• _Requirement_
Extract all of the entries and give them again, word for word.

(Information provided)

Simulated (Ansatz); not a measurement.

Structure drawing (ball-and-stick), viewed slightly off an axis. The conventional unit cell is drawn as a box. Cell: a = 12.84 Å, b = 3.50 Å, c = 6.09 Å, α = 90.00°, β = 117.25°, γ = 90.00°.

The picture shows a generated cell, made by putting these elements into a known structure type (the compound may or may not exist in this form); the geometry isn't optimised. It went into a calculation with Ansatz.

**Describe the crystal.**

(End Information provided)

• _Result_
Simulated (Ansatz); not a measurement.

Structure drawing (ball-and-stick), viewed slightly off an axis. The conventional unit cell is drawn as a box. Cell: a = 12.84 Å, b = 3.50 Å, c = 6.09 Å, α = 90.00°, β = 117.25°, γ = 90.00°.

The picture shows a generated cell, made by putting these elements into a known structure type (the compound may or may not exist in this form); the geometry isn't optimised. It went into a calculation with Ansatz.

**Describe the crystal.**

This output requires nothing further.